Action item: When the line containing "0.230 | 198.7 |" is reached, include it and end there; set down verbatim every line before it, starting at the top of the records.

Extracted data:
........
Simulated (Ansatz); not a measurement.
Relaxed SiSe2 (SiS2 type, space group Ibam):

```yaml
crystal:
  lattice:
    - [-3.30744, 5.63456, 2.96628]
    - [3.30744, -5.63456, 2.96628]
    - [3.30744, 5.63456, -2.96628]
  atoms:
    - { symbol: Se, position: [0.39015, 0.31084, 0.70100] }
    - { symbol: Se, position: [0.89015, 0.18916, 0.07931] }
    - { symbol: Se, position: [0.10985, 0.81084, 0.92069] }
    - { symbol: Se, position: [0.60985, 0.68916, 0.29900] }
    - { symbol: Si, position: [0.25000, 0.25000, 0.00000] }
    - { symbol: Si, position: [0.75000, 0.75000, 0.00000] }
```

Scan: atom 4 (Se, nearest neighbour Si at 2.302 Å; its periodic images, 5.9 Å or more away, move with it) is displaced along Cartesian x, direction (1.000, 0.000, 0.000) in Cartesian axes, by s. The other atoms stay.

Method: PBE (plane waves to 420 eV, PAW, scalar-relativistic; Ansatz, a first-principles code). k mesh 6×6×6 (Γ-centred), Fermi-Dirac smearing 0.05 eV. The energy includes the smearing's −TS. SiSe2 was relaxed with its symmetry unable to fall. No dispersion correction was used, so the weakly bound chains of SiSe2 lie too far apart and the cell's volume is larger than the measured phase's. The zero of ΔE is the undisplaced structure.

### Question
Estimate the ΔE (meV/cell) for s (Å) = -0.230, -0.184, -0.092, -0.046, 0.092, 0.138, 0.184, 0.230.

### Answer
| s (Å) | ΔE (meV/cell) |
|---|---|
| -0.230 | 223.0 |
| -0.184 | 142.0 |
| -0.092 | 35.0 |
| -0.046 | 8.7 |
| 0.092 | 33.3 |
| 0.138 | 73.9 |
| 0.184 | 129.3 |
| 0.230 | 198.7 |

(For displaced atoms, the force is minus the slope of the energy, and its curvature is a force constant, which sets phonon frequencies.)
........

Exercise result:
Simulated (Ansatz); not a measurement.
Relaxed SiSe2 (SiS2 type, space group Ibam):

```yaml
crystal:
  lattice:
    - [-3.30744, 5.63456, 2.96628]
    - [3.30744, -5.63456, 2.96628]
    - [3.30744, 5.63456, -2.96628]
  atoms:
    - { symbol: Se, position: [0.39015, 0.31084, 0.70100] }
    - { symbol: Se, position: [0.89015, 0.18916, 0.07931] }
    - { symbol: Se, position: [0.10985, 0.81084, 0.92069] }
    - { symbol: Se, position: [0.60985, 0.68916, 0.29900] }
    - { symbol: Si, position: [0.25000, 0.25000, 0.00000] }
    - { symbol: Si, position: [0.75000, 0.75000, 0.00000] }
```

Scan: atom 4 (Se, nearest neighbour Si at 2.302 Å; its periodic images, 5.9 Å or more away, move with it) is displaced along Cartesian x, direction (1.000, 0.000, 0.000) in Cartesian axes, by s. The other atoms stay.

Method: PBE (plane waves to 420 eV, PAW, scalar-relativistic; Ansatz, a first-principles code). k mesh 6×6×6 (Γ-centred), Fermi-Dirac smearing 0.05 eV. The energy includes the smearing's −TS. SiSe2 was relaxed with its symmetry unable to fall. No dispersion correction was used, so the weakly bound chains of SiSe2 lie too far apart and the cell's volume is larger than the measured phase's. The zero of ΔE is the undisplaced structure.

### Question
Estimate the ΔE (meV/cell) for s (Å) = -0.230, -0.184, -0.092, -0.046, 0.092, 0.138, 0.184, 0.230.

### Answer
| s (Å) | ΔE (meV/cell) |
|---|---|
| -0.230 | 223.0 |
| -0.184 | 142.0 |
| -0.092 | 35.0 |
| -0.046 | 8.7 |
| 0.092 | 33.3 |
| 0.138 | 73.9 |
| 0.184 | 129.3 |
| 0.230 | 198.7 |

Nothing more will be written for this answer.